────────────────────

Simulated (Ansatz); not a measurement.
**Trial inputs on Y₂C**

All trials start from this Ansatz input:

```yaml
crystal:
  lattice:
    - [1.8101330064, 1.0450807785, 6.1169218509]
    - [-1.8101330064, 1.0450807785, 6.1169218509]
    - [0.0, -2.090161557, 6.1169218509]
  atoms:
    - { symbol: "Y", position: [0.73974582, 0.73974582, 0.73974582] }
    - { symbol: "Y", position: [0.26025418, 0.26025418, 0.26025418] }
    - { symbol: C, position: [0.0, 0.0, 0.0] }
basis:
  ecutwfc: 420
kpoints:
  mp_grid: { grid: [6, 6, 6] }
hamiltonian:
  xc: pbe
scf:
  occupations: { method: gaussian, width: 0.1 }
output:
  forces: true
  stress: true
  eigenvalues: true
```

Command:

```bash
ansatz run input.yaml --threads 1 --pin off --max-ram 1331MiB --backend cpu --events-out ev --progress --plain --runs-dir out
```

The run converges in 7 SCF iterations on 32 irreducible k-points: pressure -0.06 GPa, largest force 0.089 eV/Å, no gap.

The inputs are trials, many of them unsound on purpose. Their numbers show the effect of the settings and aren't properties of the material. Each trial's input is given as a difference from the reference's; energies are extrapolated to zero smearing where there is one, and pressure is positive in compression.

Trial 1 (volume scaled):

────────────────────

Could you reproduce all of the entries above exactly?

Simulated (Ansatz); not a measurement.
**Trial inputs on Y₂C**

All trials start from this Ansatz input:

```yaml
crystal:
  lattice:
    - [1.8101330064, 1.0450807785, 6.1169218509]
    - [-1.8101330064, 1.0450807785, 6.1169218509]
    - [0.0, -2.090161557, 6.1169218509]
  atoms:
    - { symbol: "Y", position: [0.73974582, 0.73974582, 0.73974582] }
    - { symbol: "Y", position: [0.26025418, 0.26025418, 0.26025418] }
    - { symbol: C, position: [0.0, 0.0, 0.0] }
basis:
  ecutwfc: 420
kpoints:
  mp_grid: { grid: [6, 6, 6] }
hamiltonian:
  xc: pbe
scf:
  occupations: { method: gaussian, width: 0.1 }
output:
  forces: true
  stress: true
  eigenvalues: true
```

Command:

```bash
ansatz run input.yaml --threads 1 --pin off --max-ram 1331MiB --backend cpu --events-out ev --progress --plain --runs-dir out
```

The run converges in 7 SCF iterations on 32 irreducible k-points: pressure -0.06 GPa, largest force 0.089 eV/Å, no gap.

The inputs are trials, many of them unsound on purpose. Their numbers show the effect of the settings and aren't properties of the material. Each trial's input is given as a difference from the reference's; energies are extrapolated to zero smearing where there is one, and pressure is positive in compression.

Trial 1 (volume scaled):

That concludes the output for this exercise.